******

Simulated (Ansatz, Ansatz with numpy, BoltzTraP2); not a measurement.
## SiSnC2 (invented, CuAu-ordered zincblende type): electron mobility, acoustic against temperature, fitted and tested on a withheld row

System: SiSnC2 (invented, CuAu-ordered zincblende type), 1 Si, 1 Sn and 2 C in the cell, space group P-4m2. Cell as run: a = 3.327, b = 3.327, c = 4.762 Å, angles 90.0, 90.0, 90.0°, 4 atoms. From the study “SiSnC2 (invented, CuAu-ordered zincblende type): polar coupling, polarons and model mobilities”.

******

§ **ASSIGNMENT**:
Give an exact copy of the lines above, from the top of the records to the line that contains "## SiSnC2 (invented, CuAu-ordered", taking in both ends.

§ **ANSWER SECTION**:
Simulated (Ansatz, Ansatz with numpy, BoltzTraP2); not a measurement.
## SiSnC2 (invented, CuAu-ordered zincblende type): electron mobility, acoustic against temperature, fitted and tested on a withheld row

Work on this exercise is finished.